Go through the records below and write each one out again unchanged.

## RECORDS SUPPLIED
________________________________________

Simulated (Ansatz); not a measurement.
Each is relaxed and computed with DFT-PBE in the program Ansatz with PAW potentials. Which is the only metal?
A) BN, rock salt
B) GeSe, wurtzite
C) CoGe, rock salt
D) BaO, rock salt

________________________________________

## TASK RESULT
Simulated (Ansatz); not a measurement.
Each is relaxed and computed with DFT-PBE in the program Ansatz with PAW potentials. Which is the only metal?
A) BN, rock salt
B) GeSe, wurtzite
C) CoGe, rock salt
D) BaO, rock salt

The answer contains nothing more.